↓

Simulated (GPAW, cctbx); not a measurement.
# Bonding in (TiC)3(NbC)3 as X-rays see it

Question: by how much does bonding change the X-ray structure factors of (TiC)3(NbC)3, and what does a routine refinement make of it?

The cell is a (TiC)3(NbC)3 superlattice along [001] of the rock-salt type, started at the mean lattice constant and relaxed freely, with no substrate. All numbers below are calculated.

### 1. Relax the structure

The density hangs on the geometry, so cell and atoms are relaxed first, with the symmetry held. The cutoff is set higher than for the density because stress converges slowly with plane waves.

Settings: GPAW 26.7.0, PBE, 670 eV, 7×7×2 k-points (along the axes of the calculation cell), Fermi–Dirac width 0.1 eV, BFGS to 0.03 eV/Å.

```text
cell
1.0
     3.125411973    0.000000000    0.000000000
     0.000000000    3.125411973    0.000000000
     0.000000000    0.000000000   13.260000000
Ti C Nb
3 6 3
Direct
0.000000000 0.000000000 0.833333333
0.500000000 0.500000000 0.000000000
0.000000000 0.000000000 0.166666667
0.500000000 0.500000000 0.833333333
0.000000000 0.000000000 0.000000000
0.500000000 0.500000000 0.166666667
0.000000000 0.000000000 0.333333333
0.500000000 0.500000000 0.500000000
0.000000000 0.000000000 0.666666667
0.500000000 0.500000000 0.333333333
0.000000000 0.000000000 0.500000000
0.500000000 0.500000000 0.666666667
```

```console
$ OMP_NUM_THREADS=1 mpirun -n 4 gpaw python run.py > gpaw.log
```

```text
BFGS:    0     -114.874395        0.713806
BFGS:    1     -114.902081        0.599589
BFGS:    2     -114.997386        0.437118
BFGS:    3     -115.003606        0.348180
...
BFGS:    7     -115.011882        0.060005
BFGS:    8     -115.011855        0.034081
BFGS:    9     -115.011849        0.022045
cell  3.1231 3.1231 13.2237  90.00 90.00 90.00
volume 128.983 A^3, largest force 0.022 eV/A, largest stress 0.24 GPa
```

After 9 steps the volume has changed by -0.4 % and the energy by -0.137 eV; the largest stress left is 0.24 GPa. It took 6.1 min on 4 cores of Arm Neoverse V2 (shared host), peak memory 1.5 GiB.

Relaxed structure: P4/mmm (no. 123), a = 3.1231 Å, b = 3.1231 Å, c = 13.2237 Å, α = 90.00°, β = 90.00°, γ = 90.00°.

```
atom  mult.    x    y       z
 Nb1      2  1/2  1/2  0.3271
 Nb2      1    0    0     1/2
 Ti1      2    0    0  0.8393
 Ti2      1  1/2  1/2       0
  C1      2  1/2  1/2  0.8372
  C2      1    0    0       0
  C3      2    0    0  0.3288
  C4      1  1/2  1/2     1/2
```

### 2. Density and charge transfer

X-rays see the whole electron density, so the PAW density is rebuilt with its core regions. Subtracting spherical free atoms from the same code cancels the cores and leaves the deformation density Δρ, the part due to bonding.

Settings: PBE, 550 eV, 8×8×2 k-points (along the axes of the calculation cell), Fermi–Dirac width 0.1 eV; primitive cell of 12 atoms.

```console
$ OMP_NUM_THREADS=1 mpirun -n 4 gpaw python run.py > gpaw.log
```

↑

# Requirement
Take the lines from the top of the data through the one that contains "Question: by how" and copy them exactly, leaving out every line after it.

# Answer box
Simulated (GPAW, cctbx); not a measurement.
# Bonding in (TiC)3(NbC)3 as X-rays see it

Question: by how much does bonding change the X-ray structure factors of (TiC)3(NbC)3, and what does a routine refinement make of it?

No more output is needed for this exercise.